Extracted data:
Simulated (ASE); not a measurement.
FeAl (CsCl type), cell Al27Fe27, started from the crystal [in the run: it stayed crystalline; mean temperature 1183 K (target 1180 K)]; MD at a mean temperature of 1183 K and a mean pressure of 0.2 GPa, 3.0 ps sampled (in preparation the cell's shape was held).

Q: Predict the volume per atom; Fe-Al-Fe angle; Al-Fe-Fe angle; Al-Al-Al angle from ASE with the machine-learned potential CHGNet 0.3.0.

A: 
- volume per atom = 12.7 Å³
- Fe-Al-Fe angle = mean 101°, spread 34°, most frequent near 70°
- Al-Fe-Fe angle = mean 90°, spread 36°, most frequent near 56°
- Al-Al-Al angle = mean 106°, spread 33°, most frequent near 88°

Work task:
Lines after the one containing "FeAl (CsCl type), cell" are not wanted; repeat exactly each line above from the first up to and including it.

Solution:
Simulated (ASE); not a measurement.
FeAl (CsCl type), cell Al27Fe27, started from the crystal [in the run: it stayed crystalline; mean temperature 1183 K (target 1180 K)]; MD at a mean temperature of 1183 K and a mean pressure of 0.2 GPa, 3.0 ps sampled (in preparation the cell's shape was held).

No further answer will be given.